Activity: Every record must appear in your reply exactly as written.

Extracted material:
*** Begin section ***

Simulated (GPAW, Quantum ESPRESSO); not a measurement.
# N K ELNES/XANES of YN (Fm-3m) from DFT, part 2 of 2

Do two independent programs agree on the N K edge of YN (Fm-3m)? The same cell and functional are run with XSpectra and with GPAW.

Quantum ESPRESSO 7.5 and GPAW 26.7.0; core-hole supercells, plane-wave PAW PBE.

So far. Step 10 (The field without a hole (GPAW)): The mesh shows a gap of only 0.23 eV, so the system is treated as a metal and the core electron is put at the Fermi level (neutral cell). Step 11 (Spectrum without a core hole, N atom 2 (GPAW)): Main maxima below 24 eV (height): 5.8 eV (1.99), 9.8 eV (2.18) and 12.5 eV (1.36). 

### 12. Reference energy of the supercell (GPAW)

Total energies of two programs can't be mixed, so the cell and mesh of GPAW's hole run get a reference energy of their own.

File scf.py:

*** End section ***

Task output:
Simulated (GPAW, Quantum ESPRESSO); not a measurement.
# N K ELNES/XANES of YN (Fm-3m) from DFT, part 2 of 2

Do two independent programs agree on the N K edge of YN (Fm-3m)? The same cell and functional are run with XSpectra and with GPAW.

Quantum ESPRESSO 7.5 and GPAW 26.7.0; core-hole supercells, plane-wave PAW PBE.

So far. Step 10 (The field without a hole (GPAW)): The mesh shows a gap of only 0.23 eV, so the system is treated as a metal and the core electron is put at the Fermi level (neutral cell). Step 11 (Spectrum without a core hole, N atom 2 (GPAW)): Main maxima below 24 eV (height): 5.8 eV (1.99), 9.8 eV (2.18) and 12.5 eV (1.36). 

### 12. Reference energy of the supercell (GPAW)

Total energies of two programs can't be mixed, so the cell and mesh of GPAW's hole run get a reference energy of their own.

File scf.py:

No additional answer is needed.